**Listed records**.
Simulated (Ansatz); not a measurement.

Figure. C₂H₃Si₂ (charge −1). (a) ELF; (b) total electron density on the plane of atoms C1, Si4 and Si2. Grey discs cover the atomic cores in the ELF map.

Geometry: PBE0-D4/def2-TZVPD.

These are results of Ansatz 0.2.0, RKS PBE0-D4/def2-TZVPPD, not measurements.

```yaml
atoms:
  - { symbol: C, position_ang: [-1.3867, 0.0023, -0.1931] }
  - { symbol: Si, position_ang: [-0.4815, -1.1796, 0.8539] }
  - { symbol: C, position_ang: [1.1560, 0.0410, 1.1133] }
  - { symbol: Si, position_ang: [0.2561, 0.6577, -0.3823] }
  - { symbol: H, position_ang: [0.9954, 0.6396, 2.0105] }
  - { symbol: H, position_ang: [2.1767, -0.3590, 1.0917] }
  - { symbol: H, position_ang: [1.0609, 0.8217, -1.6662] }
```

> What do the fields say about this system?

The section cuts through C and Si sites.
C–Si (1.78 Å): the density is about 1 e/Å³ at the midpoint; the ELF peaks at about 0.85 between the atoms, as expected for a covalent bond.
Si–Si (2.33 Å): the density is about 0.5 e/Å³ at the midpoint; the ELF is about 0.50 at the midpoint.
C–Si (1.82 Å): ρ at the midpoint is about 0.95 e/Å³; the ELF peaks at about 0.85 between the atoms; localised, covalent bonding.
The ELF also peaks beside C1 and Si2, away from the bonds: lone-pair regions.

**Assignment**.
When copying the data above, please keep exactly the lines from its first line through the line with "C–Si (1.82 Å): ρ", both ends included, and drop the rest.

**Answer box**.
Simulated (Ansatz); not a measurement.

Figure. C₂H₃Si₂ (charge −1). (a) ELF; (b) total electron density on the plane of atoms C1, Si4 and Si2. Grey discs cover the atomic cores in the ELF map.

Geometry: PBE0-D4/def2-TZVPD.

These are results of Ansatz 0.2.0, RKS PBE0-D4/def2-TZVPPD, not measurements.

```yaml
atoms:
  - { symbol: C, position_ang: [-1.3867, 0.0023, -0.1931] }
  - { symbol: Si, position_ang: [-0.4815, -1.1796, 0.8539] }
  - { symbol: C, position_ang: [1.1560, 0.0410, 1.1133] }
  - { symbol: Si, position_ang: [0.2561, 0.6577, -0.3823] }
  - { symbol: H, position_ang: [0.9954, 0.6396, 2.0105] }
  - { symbol: H, position_ang: [2.1767, -0.3590, 1.0917] }
  - { symbol: H, position_ang: [1.0609, 0.8217, -1.6662] }
```

> What do the fields say about this system?

The section cuts through C and Si sites.
C–Si (1.78 Å): the density is about 1 e/Å³ at the midpoint; the ELF peaks at about 0.85 between the atoms, as expected for a covalent bond.
Si–Si (2.33 Å): the density is about 0.5 e/Å³ at the midpoint; the ELF is about 0.50 at the midpoint.
C–Si (1.82 Å): ρ at the midpoint is about 0.95 e/Å³; the ELF peaks at about 0.85 between the atoms; localised, covalent bonding.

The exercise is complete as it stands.